Given records –
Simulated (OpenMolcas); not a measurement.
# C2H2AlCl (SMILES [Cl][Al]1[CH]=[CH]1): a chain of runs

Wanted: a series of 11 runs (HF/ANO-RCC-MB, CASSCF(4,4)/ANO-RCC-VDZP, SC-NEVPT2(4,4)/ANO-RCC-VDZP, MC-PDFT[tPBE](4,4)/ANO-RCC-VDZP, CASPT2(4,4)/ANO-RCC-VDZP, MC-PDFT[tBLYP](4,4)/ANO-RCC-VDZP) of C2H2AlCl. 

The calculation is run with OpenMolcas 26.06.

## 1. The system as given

Work item –
Without any alteration, the preceding material should be retyped in full.

Exercise output –
Simulated (OpenMolcas); not a measurement.
# C2H2AlCl (SMILES [Cl][Al]1[CH]=[CH]1): a chain of runs

Wanted: a series of 11 runs (HF/ANO-RCC-MB, CASSCF(4,4)/ANO-RCC-VDZP, SC-NEVPT2(4,4)/ANO-RCC-VDZP, MC-PDFT[tPBE](4,4)/ANO-RCC-VDZP, CASPT2(4,4)/ANO-RCC-VDZP, MC-PDFT[tBLYP](4,4)/ANO-RCC-VDZP) of C2H2AlCl. 

The calculation is run with OpenMolcas 26.06.

## 1. The system as given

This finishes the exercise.